_ACTION ITEM_.
Every entry is to be written out word for word.

INFORMATION SHOWN Block Start
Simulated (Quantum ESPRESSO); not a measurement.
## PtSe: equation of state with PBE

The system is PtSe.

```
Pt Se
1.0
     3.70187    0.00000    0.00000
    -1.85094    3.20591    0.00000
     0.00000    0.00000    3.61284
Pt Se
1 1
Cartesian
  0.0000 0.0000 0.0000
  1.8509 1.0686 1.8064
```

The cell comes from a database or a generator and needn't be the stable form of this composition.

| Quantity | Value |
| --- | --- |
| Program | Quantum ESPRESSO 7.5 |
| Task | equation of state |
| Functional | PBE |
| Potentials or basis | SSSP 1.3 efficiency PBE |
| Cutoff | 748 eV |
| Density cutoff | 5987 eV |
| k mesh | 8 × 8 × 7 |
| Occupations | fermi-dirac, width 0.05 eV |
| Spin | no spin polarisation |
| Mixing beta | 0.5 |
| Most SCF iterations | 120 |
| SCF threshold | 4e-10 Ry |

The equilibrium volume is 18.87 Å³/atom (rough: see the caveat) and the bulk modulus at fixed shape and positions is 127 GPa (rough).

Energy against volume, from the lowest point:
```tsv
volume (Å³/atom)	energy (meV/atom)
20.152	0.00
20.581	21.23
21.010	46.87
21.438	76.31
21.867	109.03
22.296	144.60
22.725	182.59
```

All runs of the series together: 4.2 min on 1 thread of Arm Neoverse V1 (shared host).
INFORMATION SHOWN Block End

_ANSWER SPACE_.
Simulated (Quantum ESPRESSO); not a measurement.
## PtSe: equation of state with PBE

The system is PtSe.

```
Pt Se
1.0
     3.70187    0.00000    0.00000
    -1.85094    3.20591    0.00000
     0.00000    0.00000    3.61284
Pt Se
1 1
Cartesian
  0.0000 0.0000 0.0000
  1.8509 1.0686 1.8064
```

The cell comes from a database or a generator and needn't be the stable form of this composition.

| Quantity | Value |
| --- | --- |
| Program | Quantum ESPRESSO 7.5 |
| Task | equation of state |
| Functional | PBE |
| Potentials or basis | SSSP 1.3 efficiency PBE |
| Cutoff | 748 eV |
| Density cutoff | 5987 eV |
| k mesh | 8 × 8 × 7 |
| Occupations | fermi-dirac, width 0.05 eV |
| Spin | no spin polarisation |
| Mixing beta | 0.5 |
| Most SCF iterations | 120 |
| SCF threshold | 4e-10 Ry |

The equilibrium volume is 18.87 Å³/atom (rough: see the caveat) and the bulk modulus at fixed shape and positions is 127 GPa (rough).

Energy against volume, from the lowest point:
```tsv
volume (Å³/atom)	energy (meV/atom)
20.152	0.00
20.581	21.23
21.010	46.87
21.438	76.31
21.867	109.03
22.296	144.60
22.725	182.59
```

All runs of the series together: 4.2 min on 1 thread of Arm Neoverse V1 (shared host).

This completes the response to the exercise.